- [Task item] Provide the entries once more, identical in every word.

■ ■ ■
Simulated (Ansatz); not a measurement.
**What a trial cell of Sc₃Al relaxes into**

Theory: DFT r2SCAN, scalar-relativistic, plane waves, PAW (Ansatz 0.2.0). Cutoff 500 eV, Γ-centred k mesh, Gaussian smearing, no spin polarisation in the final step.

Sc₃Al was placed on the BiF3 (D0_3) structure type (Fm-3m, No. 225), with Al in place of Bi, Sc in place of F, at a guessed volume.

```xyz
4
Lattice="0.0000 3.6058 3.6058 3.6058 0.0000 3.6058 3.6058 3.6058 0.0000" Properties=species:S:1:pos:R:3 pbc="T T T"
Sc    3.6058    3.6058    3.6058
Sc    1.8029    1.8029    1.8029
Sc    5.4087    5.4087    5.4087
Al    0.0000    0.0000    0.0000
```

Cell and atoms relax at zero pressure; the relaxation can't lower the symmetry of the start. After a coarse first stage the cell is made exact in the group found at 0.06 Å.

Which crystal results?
■ ■ ■

- [Solution]
Simulated (Ansatz); not a measurement.
**What a trial cell of Sc₃Al relaxes into**

Theory: DFT r2SCAN, scalar-relativistic, plane waves, PAW (Ansatz 0.2.0). Cutoff 500 eV, Γ-centred k mesh, Gaussian smearing, no spin polarisation in the final step.

Sc₃Al was placed on the BiF3 (D0_3) structure type (Fm-3m, No. 225), with Al in place of Bi, Sc in place of F, at a guessed volume.

```xyz
4
Lattice="0.0000 3.6058 3.6058 3.6058 0.0000 3.6058 3.6058 3.6058 0.0000" Properties=species:S:1:pos:R:3 pbc="T T T"
Sc    3.6058    3.6058    3.6058
Sc    1.8029    1.8029    1.8029
Sc    5.4087    5.4087    5.4087
Al    0.0000    0.0000    0.0000
```

Cell and atoms relax at zero pressure; the relaxation can't lower the symmetry of the start. After a coarse first stage the cell is made exact in the group found at 0.06 Å.

Which crystal results?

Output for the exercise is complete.